Assignment: For this exercise, output every line of the data as it stands.

################
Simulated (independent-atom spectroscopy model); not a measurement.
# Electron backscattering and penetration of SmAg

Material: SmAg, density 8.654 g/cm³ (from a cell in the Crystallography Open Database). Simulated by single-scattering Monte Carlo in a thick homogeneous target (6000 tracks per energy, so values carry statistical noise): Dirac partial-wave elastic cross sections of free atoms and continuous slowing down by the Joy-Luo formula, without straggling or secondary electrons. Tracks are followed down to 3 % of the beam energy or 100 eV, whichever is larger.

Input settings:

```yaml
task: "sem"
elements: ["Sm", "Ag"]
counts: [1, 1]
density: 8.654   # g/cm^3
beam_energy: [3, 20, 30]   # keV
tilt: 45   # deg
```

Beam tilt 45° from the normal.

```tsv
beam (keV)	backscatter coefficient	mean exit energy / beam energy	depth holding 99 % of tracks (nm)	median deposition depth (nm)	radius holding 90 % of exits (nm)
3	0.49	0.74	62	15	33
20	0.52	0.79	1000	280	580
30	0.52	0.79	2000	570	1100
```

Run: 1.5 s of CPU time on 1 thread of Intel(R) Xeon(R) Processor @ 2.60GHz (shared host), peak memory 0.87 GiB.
################

Task answer:
Simulated (independent-atom spectroscopy model); not a measurement.
# Electron backscattering and penetration of SmAg

Material: SmAg, density 8.654 g/cm³ (from a cell in the Crystallography Open Database). Simulated by single-scattering Monte Carlo in a thick homogeneous target (6000 tracks per energy, so values carry statistical noise): Dirac partial-wave elastic cross sections of free atoms and continuous slowing down by the Joy-Luo formula, without straggling or secondary electrons. Tracks are followed down to 3 % of the beam energy or 100 eV, whichever is larger.

Input settings:

```yaml
task: "sem"
elements: ["Sm", "Ag"]
counts: [1, 1]
density: 8.654   # g/cm^3
beam_energy: [3, 20, 30]   # keV
tilt: 45   # deg
```

Beam tilt 45° from the normal.

```tsv
beam (keV)	backscatter coefficient	mean exit energy / beam energy	depth holding 99 % of tracks (nm)	median deposition depth (nm)	radius holding 90 % of exits (nm)
3	0.49	0.74	62	15	33
20	0.52	0.79	1000	280	580
30	0.52	0.79	2000	570	1100
```

Run: 1.5 s of CPU time on 1 thread of Intel(R) Xeon(R) Processor @ 2.60GHz (shared host), peak memory 0.87 GiB.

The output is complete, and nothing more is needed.